**WORK ORDER**
The listing below needs to be copied in full, exactly.

**INPUT DATA**
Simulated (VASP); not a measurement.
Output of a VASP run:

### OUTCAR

**YOUR RESPONSE**
Simulated (VASP); not a measurement.
Output of a VASP run:

### OUTCAR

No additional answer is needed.